TASK ITEM: Below are the entries; give again exactly the lines from the one mentioning "none | 37.2 |" through the one mentioning "A k mesh can", inclusive.

RAW DATA Block Start

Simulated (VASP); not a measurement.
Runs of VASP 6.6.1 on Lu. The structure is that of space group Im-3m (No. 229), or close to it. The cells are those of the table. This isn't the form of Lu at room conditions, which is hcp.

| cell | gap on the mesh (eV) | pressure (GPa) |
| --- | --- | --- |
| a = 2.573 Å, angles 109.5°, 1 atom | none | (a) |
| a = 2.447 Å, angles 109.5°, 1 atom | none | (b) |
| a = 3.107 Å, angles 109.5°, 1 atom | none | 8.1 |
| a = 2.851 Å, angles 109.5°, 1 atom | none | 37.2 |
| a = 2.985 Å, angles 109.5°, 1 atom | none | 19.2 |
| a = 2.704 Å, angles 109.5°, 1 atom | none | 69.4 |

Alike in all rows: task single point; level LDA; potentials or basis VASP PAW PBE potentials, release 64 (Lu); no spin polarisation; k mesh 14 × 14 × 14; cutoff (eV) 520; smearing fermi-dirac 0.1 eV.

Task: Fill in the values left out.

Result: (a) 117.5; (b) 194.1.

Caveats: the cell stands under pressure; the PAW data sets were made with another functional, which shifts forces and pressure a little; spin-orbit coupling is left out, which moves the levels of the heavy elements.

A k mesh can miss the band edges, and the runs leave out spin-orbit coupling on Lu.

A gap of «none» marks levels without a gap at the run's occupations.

RAW DATA Block End

WORKED SOLUTION:
| a = 2.851 Å, angles 109.5°, 1 atom | none | 37.2 |
| a = 2.985 Å, angles 109.5°, 1 atom | none | 19.2 |
| a = 2.704 Å, angles 109.5°, 1 atom | none | 69.4 |

Alike in all rows: task single point; level LDA; potentials or basis VASP PAW PBE potentials, release 64 (Lu); no spin polarisation; k mesh 14 × 14 × 14; cutoff (eV) 520; smearing fermi-dirac 0.1 eV.

Task: Fill in the values left out.

Result: (a) 117.5; (b) 194.1.

Caveats: the cell stands under pressure; the PAW data sets were made with another functional, which shifts forces and pressure a little; spin-orbit coupling is left out, which moves the levels of the heavy elements.

A k mesh can miss the band edges, and the runs leave out spin-orbit coupling on Lu.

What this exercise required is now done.